▸ **Given entries**:
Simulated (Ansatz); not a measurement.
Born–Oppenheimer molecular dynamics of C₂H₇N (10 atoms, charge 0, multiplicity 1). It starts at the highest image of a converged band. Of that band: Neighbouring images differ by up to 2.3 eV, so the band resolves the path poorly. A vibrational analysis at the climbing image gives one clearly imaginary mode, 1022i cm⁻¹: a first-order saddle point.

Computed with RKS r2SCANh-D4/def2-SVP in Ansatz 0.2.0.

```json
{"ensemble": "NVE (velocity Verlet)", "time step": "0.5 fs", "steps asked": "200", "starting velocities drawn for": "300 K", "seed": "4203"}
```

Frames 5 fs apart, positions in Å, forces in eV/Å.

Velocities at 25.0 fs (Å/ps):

▸ **Brief**: Could you give the data above again, exact in every line?

▸ **Your solution**:
Simulated (Ansatz); not a measurement.
Born–Oppenheimer molecular dynamics of C₂H₇N (10 atoms, charge 0, multiplicity 1). It starts at the highest image of a converged band. Of that band: Neighbouring images differ by up to 2.3 eV, so the band resolves the path poorly. A vibrational analysis at the climbing image gives one clearly imaginary mode, 1022i cm⁻¹: a first-order saddle point.

Computed with RKS r2SCANh-D4/def2-SVP in Ansatz 0.2.0.

```json
{"ensemble": "NVE (velocity Verlet)", "time step": "0.5 fs", "steps asked": "200", "starting velocities drawn for": "300 K", "seed": "4203"}
```

Frames 5 fs apart, positions in Å, forces in eV/Å.

Velocities at 25.0 fs (Å/ps):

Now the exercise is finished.